▸ **Work order**
Print each of the entries exactly, leaving nothing out.

▸ **Extracted records**
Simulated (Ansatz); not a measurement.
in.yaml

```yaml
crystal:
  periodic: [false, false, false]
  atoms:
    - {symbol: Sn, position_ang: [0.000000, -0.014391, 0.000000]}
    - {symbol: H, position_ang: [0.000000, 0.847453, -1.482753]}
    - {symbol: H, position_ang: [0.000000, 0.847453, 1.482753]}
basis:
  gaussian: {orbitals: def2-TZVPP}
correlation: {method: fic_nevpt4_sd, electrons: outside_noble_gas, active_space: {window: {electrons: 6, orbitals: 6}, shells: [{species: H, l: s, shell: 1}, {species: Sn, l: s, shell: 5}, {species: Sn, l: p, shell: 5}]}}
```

▸ **Answer area**
Simulated (Ansatz); not a measurement.
in.yaml

```yaml
crystal:
  periodic: [false, false, false]
  atoms:
    - {symbol: Sn, position_ang: [0.000000, -0.014391, 0.000000]}
    - {symbol: H, position_ang: [0.000000, 0.847453, -1.482753]}
    - {symbol: H, position_ang: [0.000000, 0.847453, 1.482753]}
basis:
  gaussian: {orbitals: def2-TZVPP}
correlation: {method: fic_nevpt4_sd, electrons: outside_noble_gas, active_space: {window: {electrons: 6, orbitals: 6}, shells: [{species: H, l: s, shell: 1}, {species: Sn, l: s, shell: 5}, {species: Sn, l: p, shell: 5}]}}
```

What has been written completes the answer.